#### [Work item]
Could you return all of the listing below exactly, please?

*** Opening of Study material ***

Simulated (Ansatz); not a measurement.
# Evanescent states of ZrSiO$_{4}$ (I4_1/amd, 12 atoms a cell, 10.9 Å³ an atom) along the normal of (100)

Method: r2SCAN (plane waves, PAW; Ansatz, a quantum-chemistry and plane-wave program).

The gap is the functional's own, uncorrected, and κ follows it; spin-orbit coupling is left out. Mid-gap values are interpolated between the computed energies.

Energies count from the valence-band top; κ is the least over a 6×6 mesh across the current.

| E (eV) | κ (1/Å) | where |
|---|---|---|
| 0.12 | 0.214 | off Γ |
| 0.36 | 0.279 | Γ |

*** Close of Study material ***

#### [Task response]
Simulated (Ansatz); not a measurement.
# Evanescent states of ZrSiO$_{4}$ (I4_1/amd, 12 atoms a cell, 10.9 Å³ an atom) along the normal of (100)

Method: r2SCAN (plane waves, PAW; Ansatz, a quantum-chemistry and plane-wave program).

The gap is the functional's own, uncorrected, and κ follows it; spin-orbit coupling is left out. Mid-gap values are interpolated between the computed energies.

Energies count from the valence-band top; κ is the least over a 6×6 mesh across the current.

| E (eV) | κ (1/Å) | where |
|---|---|---|
| 0.12 | 0.214 | off Γ |
| 0.36 | 0.279 | Γ |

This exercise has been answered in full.